========

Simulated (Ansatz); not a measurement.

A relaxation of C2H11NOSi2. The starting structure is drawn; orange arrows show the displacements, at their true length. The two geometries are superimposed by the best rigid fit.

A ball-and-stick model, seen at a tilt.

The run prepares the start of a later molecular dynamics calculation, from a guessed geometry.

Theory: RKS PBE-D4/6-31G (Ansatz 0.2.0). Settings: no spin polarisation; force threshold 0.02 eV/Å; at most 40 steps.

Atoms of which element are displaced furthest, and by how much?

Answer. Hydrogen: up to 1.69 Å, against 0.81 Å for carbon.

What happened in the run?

========

## WORK INSTRUCTION
From the first line above through the line that contains "Answer. Hydrogen: up", quote each line exactly. Output nothing more.

## EXERCISE OUTPUT
Simulated (Ansatz); not a measurement.

A relaxation of C2H11NOSi2. The starting structure is drawn; orange arrows show the displacements, at their true length. The two geometries are superimposed by the best rigid fit.

A ball-and-stick model, seen at a tilt.

The run prepares the start of a later molecular dynamics calculation, from a guessed geometry.

Theory: RKS PBE-D4/6-31G (Ansatz 0.2.0). Settings: no spin polarisation; force threshold 0.02 eV/Å; at most 40 steps.

Atoms of which element are displaced furthest, and by how much?

Answer. Hydrogen: up to 1.69 Å, against 0.81 Å for carbon.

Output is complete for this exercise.